▶ Assigned task: The entries below contain a stretch that opens with the line containing "- turbine inlet 455.1 K, volume" and closes with the line containing "- boiler pressure 0.791 MPa, net"; set down that stretch exactly, both ends included, and nothing else.

================

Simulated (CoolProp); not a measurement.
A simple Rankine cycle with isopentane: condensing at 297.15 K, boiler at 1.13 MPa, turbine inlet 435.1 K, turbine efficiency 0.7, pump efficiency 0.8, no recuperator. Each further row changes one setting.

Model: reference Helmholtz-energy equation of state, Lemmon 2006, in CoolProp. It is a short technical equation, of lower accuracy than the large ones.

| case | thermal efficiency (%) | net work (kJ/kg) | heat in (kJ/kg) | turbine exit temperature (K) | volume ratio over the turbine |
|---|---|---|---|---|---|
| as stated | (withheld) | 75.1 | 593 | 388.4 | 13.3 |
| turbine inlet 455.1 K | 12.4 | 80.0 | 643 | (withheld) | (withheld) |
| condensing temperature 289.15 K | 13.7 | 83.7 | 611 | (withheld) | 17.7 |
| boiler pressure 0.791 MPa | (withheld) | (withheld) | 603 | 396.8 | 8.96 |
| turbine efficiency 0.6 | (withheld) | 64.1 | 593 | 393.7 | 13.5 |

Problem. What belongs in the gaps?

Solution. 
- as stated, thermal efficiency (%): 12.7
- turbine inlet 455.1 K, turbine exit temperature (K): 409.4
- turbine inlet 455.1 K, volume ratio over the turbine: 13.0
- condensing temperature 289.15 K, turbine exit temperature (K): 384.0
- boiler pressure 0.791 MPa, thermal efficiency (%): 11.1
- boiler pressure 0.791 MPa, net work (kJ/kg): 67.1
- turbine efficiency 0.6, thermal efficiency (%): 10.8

================

▶ Written answer:
- turbine inlet 455.1 K, volume ratio over the turbine: 13.0
- condensing temperature 289.15 K, turbine exit temperature (K): 384.0
- boiler pressure 0.791 MPa, thermal efficiency (%): 11.1
- boiler pressure 0.791 MPa, net work (kJ/kg): 67.1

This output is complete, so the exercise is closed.